————————
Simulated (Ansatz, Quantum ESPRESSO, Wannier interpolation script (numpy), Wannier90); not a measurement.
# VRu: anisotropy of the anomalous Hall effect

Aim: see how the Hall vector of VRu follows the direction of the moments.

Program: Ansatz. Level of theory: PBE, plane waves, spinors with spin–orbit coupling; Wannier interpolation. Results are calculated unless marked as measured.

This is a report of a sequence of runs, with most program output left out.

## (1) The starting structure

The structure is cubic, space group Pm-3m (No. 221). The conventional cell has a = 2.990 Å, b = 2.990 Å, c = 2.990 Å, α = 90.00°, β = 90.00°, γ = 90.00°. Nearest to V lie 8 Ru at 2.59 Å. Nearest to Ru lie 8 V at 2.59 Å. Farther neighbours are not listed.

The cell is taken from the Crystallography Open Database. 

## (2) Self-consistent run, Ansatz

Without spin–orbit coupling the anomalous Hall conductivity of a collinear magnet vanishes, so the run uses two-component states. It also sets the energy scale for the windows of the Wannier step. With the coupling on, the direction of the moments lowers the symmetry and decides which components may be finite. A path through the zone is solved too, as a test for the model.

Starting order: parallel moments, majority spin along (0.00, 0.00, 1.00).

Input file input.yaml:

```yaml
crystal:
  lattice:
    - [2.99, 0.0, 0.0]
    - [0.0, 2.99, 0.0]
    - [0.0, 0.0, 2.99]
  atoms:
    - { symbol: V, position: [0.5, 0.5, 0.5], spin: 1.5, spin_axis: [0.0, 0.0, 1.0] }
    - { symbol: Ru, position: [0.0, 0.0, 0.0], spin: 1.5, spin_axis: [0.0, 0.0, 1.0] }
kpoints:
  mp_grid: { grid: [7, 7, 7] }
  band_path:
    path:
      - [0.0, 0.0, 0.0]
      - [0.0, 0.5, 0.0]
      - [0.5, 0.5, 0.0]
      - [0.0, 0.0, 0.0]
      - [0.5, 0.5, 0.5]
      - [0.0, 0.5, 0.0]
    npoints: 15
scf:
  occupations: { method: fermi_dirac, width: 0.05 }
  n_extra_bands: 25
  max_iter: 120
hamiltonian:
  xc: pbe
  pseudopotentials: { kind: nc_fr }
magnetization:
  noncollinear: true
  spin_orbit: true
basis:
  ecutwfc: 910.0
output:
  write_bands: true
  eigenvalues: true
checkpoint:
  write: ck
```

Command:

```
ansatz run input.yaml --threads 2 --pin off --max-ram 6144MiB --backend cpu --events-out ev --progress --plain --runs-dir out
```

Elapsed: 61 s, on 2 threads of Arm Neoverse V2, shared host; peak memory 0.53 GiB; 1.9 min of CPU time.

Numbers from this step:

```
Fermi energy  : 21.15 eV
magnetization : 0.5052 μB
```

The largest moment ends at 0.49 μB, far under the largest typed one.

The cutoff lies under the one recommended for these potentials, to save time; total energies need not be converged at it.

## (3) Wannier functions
————————

## Exercise
Copy out the entries above exactly as given, starting at the top and ending with the line containing "Program: Ansatz. Level"; include both and nothing more.

## Worked solution
Simulated (Ansatz, Quantum ESPRESSO, Wannier interpolation script (numpy), Wannier90); not a measurement.
# VRu: anisotropy of the anomalous Hall effect

Aim: see how the Hall vector of VRu follows the direction of the moments.

Program: Ansatz. Level of theory: PBE, plane waves, spinors with spin–orbit coupling; Wannier interpolation. Results are calculated unless marked as measured.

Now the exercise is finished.